*Entries supplied:*
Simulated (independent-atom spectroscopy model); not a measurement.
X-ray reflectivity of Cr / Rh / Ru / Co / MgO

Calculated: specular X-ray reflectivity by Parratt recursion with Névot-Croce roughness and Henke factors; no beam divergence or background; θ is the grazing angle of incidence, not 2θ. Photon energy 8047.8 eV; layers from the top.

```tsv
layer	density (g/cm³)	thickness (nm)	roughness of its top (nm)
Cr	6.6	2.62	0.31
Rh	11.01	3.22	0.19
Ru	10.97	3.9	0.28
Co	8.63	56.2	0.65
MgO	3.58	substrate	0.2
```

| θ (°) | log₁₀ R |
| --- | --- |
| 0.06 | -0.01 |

*Work instruction:*
Your answer must contain every line of the records, exactly.

*Written answer:*
Simulated (independent-atom spectroscopy model); not a measurement.
X-ray reflectivity of Cr / Rh / Ru / Co / MgO

Calculated: specular X-ray reflectivity by Parratt recursion with Névot-Croce roughness and Henke factors; no beam divergence or background; θ is the grazing angle of incidence, not 2θ. Photon energy 8047.8 eV; layers from the top.

```tsv
layer	density (g/cm³)	thickness (nm)	roughness of its top (nm)
Cr	6.6	2.62	0.31
Rh	11.01	3.22	0.19
Ru	10.97	3.9	0.28
Co	8.63	56.2	0.65
MgO	3.58	substrate	0.2
```

| θ (°) | log₁₀ R |
| --- | --- |
| 0.06 | -0.01 |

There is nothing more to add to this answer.